ACTIVITY: Give the entries again, exactly as written.

(LISTED ENTRIES)
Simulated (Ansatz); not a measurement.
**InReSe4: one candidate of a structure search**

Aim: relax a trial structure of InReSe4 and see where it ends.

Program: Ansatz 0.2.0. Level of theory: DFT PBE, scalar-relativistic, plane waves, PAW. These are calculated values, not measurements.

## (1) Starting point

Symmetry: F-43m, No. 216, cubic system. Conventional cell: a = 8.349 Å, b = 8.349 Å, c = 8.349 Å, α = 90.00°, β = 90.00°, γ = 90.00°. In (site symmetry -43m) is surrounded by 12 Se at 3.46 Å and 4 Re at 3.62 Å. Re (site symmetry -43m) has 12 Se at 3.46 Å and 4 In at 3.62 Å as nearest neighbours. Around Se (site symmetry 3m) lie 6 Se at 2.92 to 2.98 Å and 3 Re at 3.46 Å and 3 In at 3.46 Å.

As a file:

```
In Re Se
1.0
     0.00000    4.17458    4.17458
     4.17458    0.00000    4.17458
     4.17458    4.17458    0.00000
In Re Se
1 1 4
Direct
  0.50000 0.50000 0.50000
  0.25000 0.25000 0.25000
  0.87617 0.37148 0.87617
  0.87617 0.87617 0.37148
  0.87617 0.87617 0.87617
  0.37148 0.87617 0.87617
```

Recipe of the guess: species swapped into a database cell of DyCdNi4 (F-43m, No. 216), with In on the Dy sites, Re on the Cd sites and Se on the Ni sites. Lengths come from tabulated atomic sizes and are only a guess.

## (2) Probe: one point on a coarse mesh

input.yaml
(End LISTED ENTRIES)

WORKED SOLUTION:
Simulated (Ansatz); not a measurement.
**InReSe4: one candidate of a structure search**

Aim: relax a trial structure of InReSe4 and see where it ends.

Program: Ansatz 0.2.0. Level of theory: DFT PBE, scalar-relativistic, plane waves, PAW. These are calculated values, not measurements.

## (1) Starting point

Symmetry: F-43m, No. 216, cubic system. Conventional cell: a = 8.349 Å, b = 8.349 Å, c = 8.349 Å, α = 90.00°, β = 90.00°, γ = 90.00°. In (site symmetry -43m) is surrounded by 12 Se at 3.46 Å and 4 Re at 3.62 Å. Re (site symmetry -43m) has 12 Se at 3.46 Å and 4 In at 3.62 Å as nearest neighbours. Around Se (site symmetry 3m) lie 6 Se at 2.92 to 2.98 Å and 3 Re at 3.46 Å and 3 In at 3.46 Å.

As a file:

```
In Re Se
1.0
     0.00000    4.17458    4.17458
     4.17458    0.00000    4.17458
     4.17458    4.17458    0.00000
In Re Se
1 1 4
Direct
  0.50000 0.50000 0.50000
  0.25000 0.25000 0.25000
  0.87617 0.37148 0.87617
  0.87617 0.87617 0.37148
  0.87617 0.87617 0.87617
  0.37148 0.87617 0.87617
```

Recipe of the guess: species swapped into a database cell of DyCdNi4 (F-43m, No. 216), with In on the Dy sites, Re on the Cd sites and Se on the Ni sites. Lengths come from tabulated atomic sizes and are only a guess.

## (2) Probe: one point on a coarse mesh

input.yaml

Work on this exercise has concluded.